*Required action:*
Repeat the listing below word for word, leaving nothing out.

*Data supplied:*
*** Block opens ***

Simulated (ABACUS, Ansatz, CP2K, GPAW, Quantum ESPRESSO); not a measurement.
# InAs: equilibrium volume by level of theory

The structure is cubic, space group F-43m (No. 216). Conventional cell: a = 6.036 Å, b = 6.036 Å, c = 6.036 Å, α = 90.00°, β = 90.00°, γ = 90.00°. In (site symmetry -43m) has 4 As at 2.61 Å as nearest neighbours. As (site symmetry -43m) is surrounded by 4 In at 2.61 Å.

*** Block closes ***

*Response:*
Simulated (ABACUS, Ansatz, CP2K, GPAW, Quantum ESPRESSO); not a measurement.
# InAs: equilibrium volume by level of theory

The structure is cubic, space group F-43m (No. 216). Conventional cell: a = 6.036 Å, b = 6.036 Å, c = 6.036 Å, α = 90.00°, β = 90.00°, γ = 90.00°. In (site symmetry -43m) has 4 As at 2.61 Å as nearest neighbours. As (site symmetry -43m) is surrounded by 4 In at 2.61 Å.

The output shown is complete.